(ACTION ITEM)
An identical reprint of the entire listing below is expected.

(SOURCE MATERIAL)
--- START ---
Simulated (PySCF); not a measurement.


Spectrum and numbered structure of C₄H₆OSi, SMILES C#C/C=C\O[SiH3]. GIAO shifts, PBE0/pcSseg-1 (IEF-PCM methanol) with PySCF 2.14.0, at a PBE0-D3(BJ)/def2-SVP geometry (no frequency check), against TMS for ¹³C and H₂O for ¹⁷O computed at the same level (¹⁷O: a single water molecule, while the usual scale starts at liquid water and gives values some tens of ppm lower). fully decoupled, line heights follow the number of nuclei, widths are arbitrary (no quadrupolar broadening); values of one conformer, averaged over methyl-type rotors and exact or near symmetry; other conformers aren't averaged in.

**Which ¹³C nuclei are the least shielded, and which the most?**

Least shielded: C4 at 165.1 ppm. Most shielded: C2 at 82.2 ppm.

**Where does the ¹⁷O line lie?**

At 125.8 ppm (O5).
--- END ---

(TASK RESPONSE)
Simulated (PySCF); not a measurement.


Spectrum and numbered structure of C₄H₆OSi, SMILES C#C/C=C\O[SiH3]. GIAO shifts, PBE0/pcSseg-1 (IEF-PCM methanol) with PySCF 2.14.0, at a PBE0-D3(BJ)/def2-SVP geometry (no frequency check), against TMS for ¹³C and H₂O for ¹⁷O computed at the same level (¹⁷O: a single water molecule, while the usual scale starts at liquid water and gives values some tens of ppm lower). fully decoupled, line heights follow the number of nuclei, widths are arbitrary (no quadrupolar broadening); values of one conformer, averaged over methyl-type rotors and exact or near symmetry; other conformers aren't averaged in.

**Which ¹³C nuclei are the least shielded, and which the most?**

Least shielded: C4 at 165.1 ppm. Most shielded: C2 at 82.2 ppm.

**Where does the ¹⁷O line lie?**

At 125.8 ppm (O5).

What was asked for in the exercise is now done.